↓

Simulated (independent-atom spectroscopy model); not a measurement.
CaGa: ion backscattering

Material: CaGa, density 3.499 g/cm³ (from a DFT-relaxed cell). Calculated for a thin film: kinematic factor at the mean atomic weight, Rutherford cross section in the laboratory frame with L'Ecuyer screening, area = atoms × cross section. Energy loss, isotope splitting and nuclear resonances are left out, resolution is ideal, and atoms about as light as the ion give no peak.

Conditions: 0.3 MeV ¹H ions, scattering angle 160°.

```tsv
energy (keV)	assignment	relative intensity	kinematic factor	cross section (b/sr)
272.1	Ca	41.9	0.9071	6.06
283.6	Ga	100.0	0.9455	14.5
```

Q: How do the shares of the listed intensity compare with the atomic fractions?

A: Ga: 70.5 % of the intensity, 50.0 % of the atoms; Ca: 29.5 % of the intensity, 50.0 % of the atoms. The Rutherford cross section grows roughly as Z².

↑

TASK ITEM » Using the entries above, give again exactly the lines from the line holding "Material: CaGa, density" through the line holding "Q: How do the". Include both end lines and nothing else.

TASK RESPONSE »
Material: CaGa, density 3.499 g/cm³ (from a DFT-relaxed cell). Calculated for a thin film: kinematic factor at the mean atomic weight, Rutherford cross section in the laboratory frame with L'Ecuyer screening, area = atoms × cross section. Energy loss, isotope splitting and nuclear resonances are left out, resolution is ideal, and atoms about as light as the ion give no peak.

Conditions: 0.3 MeV ¹H ions, scattering angle 160°.

```tsv
energy (keV)	assignment	relative intensity	kinematic factor	cross section (b/sr)
272.1	Ca	41.9	0.9071	6.06
283.6	Ga	100.0	0.9455	14.5
```

Q: How do the shares of the listed intensity compare with the atomic fractions?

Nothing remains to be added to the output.